## Required action
After finding the line with "(The calculation used" in the entries below, retype exactly each line from there through the line with "Note: spin–orbit coupling", including that final line.

## Data provided
════════════════════

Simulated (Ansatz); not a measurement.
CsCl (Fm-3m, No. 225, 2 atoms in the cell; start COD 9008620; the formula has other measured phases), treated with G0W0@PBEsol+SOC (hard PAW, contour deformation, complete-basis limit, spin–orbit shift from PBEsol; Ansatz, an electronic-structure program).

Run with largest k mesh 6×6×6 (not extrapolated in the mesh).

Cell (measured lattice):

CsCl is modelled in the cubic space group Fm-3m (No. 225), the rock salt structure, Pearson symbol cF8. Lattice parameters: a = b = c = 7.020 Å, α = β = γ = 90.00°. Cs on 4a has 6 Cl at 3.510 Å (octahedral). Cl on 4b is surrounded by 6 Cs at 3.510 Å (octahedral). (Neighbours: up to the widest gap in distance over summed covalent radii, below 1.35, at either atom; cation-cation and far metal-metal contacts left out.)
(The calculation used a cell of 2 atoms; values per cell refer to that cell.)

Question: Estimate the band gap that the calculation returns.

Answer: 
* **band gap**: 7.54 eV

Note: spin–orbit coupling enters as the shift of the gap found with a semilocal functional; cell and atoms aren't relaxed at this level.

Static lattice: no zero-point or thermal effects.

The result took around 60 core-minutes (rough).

════════════════════

## Task solution
(The calculation used a cell of 2 atoms; values per cell refer to that cell.)

Question: Estimate the band gap that the calculation returns.

Answer: 
* **band gap**: 7.54 eV

Note: spin–orbit coupling enters as the shift of the gap found with a semilocal functional; cell and atoms aren't relaxed at this level.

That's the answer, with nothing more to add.